◆ **Work instruction**
Retyping the entries exactly is all that is required.

◆ **Excerpted records**
^^^^^^^^^^^^^^^^
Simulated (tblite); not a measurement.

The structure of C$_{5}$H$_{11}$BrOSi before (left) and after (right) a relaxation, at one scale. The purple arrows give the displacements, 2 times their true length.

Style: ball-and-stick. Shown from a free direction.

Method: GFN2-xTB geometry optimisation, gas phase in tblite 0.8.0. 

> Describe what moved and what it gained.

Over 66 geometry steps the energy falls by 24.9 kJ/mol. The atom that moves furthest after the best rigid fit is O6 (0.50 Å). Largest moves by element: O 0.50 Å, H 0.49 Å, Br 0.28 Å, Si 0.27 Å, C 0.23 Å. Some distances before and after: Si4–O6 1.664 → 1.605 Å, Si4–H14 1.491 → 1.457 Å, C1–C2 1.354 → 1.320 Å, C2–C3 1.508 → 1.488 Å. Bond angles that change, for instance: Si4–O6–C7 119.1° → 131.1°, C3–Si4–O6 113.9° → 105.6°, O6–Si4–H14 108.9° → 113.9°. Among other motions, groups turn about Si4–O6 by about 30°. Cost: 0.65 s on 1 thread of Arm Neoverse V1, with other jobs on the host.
^^^^^^^^^^^^^^^^

◆ **Response area**
Simulated (tblite); not a measurement.

The structure of C$_{5}$H$_{11}$BrOSi before (left) and after (right) a relaxation, at one scale. The purple arrows give the displacements, 2 times their true length.

Style: ball-and-stick. Shown from a free direction.

Method: GFN2-xTB geometry optimisation, gas phase in tblite 0.8.0. 

> Describe what moved and what it gained.

Over 66 geometry steps the energy falls by 24.9 kJ/mol. The atom that moves furthest after the best rigid fit is O6 (0.50 Å). Largest moves by element: O 0.50 Å, H 0.49 Å, Br 0.28 Å, Si 0.27 Å, C 0.23 Å. Some distances before and after: Si4–O6 1.664 → 1.605 Å, Si4–H14 1.491 → 1.457 Å, C1–C2 1.354 → 1.320 Å, C2–C3 1.508 → 1.488 Å. Bond angles that change, for instance: Si4–O6–C7 119.1° → 131.1°, C3–Si4–O6 113.9° → 105.6°, O6–Si4–H14 108.9° → 113.9°. Among other motions, groups turn about Si4–O6 by about 30°. Cost: 0.65 s on 1 thread of Arm Neoverse V1, with other jobs on the host.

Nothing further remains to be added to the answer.